# Entries shown
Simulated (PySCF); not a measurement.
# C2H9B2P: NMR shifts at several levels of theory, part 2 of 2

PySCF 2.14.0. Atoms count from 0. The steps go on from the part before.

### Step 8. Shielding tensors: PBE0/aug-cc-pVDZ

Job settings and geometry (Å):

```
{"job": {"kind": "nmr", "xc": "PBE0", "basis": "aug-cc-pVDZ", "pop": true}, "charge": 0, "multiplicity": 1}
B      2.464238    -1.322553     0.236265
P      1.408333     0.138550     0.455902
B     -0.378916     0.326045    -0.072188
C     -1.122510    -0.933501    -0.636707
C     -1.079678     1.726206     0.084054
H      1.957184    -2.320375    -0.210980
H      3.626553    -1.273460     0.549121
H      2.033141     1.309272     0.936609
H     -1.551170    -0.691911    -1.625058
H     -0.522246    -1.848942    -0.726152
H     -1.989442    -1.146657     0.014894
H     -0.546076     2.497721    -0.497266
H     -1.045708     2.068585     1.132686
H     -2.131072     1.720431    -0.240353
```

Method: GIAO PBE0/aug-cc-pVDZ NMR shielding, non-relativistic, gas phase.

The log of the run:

# Work request
Copy nothing beyond the line containing "Method: GIAO PBE0/aug-cc-pVDZ". Transcribe exactly from the first line of the entries down to that line, inclusive.

# Written reply
Simulated (PySCF); not a measurement.
# C2H9B2P: NMR shifts at several levels of theory, part 2 of 2

PySCF 2.14.0. Atoms count from 0. The steps go on from the part before.

### Step 8. Shielding tensors: PBE0/aug-cc-pVDZ

Job settings and geometry (Å):

```
{"job": {"kind": "nmr", "xc": "PBE0", "basis": "aug-cc-pVDZ", "pop": true}, "charge": 0, "multiplicity": 1}
B      2.464238    -1.322553     0.236265
P      1.408333     0.138550     0.455902
B     -0.378916     0.326045    -0.072188
C     -1.122510    -0.933501    -0.636707
C     -1.079678     1.726206     0.084054
H      1.957184    -2.320375    -0.210980
H      3.626553    -1.273460     0.549121
H      2.033141     1.309272     0.936609
H     -1.551170    -0.691911    -1.625058
H     -0.522246    -1.848942    -0.726152
H     -1.989442    -1.146657     0.014894
H     -0.546076     2.497721    -0.497266
H     -1.045708     2.068585     1.132686
H     -2.131072     1.720431    -0.240353
```

Method: GIAO PBE0/aug-cc-pVDZ NMR shielding, non-relativistic, gas phase.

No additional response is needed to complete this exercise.